Transcribe the data exactly, stopping after the "## (2) HSE06, a range-separated hybrid" line.

*** SOURCE INFORMATION ***
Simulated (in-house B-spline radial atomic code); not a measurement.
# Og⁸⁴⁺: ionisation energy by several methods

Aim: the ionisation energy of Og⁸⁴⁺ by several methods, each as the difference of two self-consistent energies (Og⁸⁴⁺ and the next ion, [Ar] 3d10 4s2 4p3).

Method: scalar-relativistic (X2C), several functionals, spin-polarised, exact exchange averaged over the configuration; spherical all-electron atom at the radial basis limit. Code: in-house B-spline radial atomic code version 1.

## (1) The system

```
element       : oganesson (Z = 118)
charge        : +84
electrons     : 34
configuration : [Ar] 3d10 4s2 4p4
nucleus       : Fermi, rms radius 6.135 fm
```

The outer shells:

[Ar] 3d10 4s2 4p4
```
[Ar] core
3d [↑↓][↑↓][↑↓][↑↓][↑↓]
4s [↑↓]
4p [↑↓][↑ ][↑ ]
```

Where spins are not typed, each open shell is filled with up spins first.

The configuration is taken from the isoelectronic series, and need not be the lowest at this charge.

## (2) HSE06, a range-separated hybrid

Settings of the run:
***

RESPONSE BOX:
Simulated (in-house B-spline radial atomic code); not a measurement.
# Og⁸⁴⁺: ionisation energy by several methods

Aim: the ionisation energy of Og⁸⁴⁺ by several methods, each as the difference of two self-consistent energies (Og⁸⁴⁺ and the next ion, [Ar] 3d10 4s2 4p3).

Method: scalar-relativistic (X2C), several functionals, spin-polarised, exact exchange averaged over the configuration; spherical all-electron atom at the radial basis limit. Code: in-house B-spline radial atomic code version 1.

## (1) The system

```
element       : oganesson (Z = 118)
charge        : +84
electrons     : 34
configuration : [Ar] 3d10 4s2 4p4
nucleus       : Fermi, rms radius 6.135 fm
```

The outer shells:

[Ar] 3d10 4s2 4p4
```
[Ar] core
3d [↑↓][↑↓][↑↓][↑↓][↑↓]
4s [↑↓]
4p [↑↓][↑ ][↑ ]
```

Where spins are not typed, each open shell is filled with up spins first.

The configuration is taken from the isoelectronic series, and need not be the lowest at this charge.

## (2) HSE06, a range-separated hybrid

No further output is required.